▶ _Requirement_: Reproduce word for word the lines between those holding "[Runs of the" and "[Cells called generated", inclusive, and nothing else from the data below.

=-=-=

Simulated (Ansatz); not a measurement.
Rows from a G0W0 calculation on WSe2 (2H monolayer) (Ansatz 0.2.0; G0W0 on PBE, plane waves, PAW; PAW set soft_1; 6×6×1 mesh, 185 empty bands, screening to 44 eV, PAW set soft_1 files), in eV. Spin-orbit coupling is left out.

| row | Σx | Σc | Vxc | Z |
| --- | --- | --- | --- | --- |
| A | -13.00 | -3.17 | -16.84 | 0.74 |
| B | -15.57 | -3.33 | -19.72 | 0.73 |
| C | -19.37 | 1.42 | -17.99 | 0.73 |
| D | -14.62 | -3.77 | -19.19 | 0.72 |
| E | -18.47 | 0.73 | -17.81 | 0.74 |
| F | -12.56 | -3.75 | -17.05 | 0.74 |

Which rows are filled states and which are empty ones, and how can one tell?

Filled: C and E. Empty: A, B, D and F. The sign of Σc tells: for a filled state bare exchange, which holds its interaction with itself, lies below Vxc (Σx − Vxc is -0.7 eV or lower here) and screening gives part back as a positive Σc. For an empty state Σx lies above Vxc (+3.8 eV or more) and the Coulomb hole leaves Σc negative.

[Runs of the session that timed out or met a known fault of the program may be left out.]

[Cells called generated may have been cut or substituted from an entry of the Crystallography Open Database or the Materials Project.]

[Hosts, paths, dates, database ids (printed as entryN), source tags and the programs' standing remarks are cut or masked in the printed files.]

=-=-=

▶ _Exercise answer_:
[Runs of the session that timed out or met a known fault of the program may be left out.]

[Cells called generated may have been cut or substituted from an entry of the Crystallography Open Database or the Materials Project.]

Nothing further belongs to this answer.